....

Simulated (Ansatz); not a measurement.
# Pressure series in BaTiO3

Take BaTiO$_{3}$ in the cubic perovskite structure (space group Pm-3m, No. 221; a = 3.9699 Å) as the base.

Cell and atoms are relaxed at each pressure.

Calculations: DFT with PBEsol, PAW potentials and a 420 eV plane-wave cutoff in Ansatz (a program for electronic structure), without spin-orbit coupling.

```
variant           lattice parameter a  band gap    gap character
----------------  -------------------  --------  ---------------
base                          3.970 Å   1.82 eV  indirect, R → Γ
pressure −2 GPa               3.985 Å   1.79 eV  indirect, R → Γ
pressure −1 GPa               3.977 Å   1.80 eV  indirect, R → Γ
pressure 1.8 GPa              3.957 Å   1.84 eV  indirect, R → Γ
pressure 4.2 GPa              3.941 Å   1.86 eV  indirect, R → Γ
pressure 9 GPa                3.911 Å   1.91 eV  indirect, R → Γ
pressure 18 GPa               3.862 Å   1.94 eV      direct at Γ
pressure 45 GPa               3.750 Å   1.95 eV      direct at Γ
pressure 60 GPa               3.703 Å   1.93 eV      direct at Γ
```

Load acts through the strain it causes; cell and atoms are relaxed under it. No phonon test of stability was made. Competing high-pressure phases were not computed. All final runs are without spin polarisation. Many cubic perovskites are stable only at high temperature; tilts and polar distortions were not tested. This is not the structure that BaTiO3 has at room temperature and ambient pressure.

....

• **Requirement**
Each line above needs to be output again, exactly as shown.

• **Exercise solution**
Simulated (Ansatz); not a measurement.
# Pressure series in BaTiO3

Take BaTiO$_{3}$ in the cubic perovskite structure (space group Pm-3m, No. 221; a = 3.9699 Å) as the base.

Cell and atoms are relaxed at each pressure.

Calculations: DFT with PBEsol, PAW potentials and a 420 eV plane-wave cutoff in Ansatz (a program for electronic structure), without spin-orbit coupling.

```
variant           lattice parameter a  band gap    gap character
----------------  -------------------  --------  ---------------
base                          3.970 Å   1.82 eV  indirect, R → Γ
pressure −2 GPa               3.985 Å   1.79 eV  indirect, R → Γ
pressure −1 GPa               3.977 Å   1.80 eV  indirect, R → Γ
pressure 1.8 GPa              3.957 Å   1.84 eV  indirect, R → Γ
pressure 4.2 GPa              3.941 Å   1.86 eV  indirect, R → Γ
pressure 9 GPa                3.911 Å   1.91 eV  indirect, R → Γ
pressure 18 GPa               3.862 Å   1.94 eV      direct at Γ
pressure 45 GPa               3.750 Å   1.95 eV      direct at Γ
pressure 60 GPa               3.703 Å   1.93 eV      direct at Γ
```

Load acts through the strain it causes; cell and atoms are relaxed under it. No phonon test of stability was made. Competing high-pressure phases were not computed. All final runs are without spin polarisation. Many cubic perovskites are stable only at high temperature; tilts and polar distortions were not tested. This is not the structure that BaTiO3 has at room temperature and ambient pressure.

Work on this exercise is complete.